• **Brief**: Repeat every line of the material below exactly.

• **Data extracts**:
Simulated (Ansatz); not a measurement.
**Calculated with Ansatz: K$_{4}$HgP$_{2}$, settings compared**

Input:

• **Your solution**:
Simulated (Ansatz); not a measurement.
**Calculated with Ansatz: K$_{4}$HgP$_{2}$, settings compared**

Input:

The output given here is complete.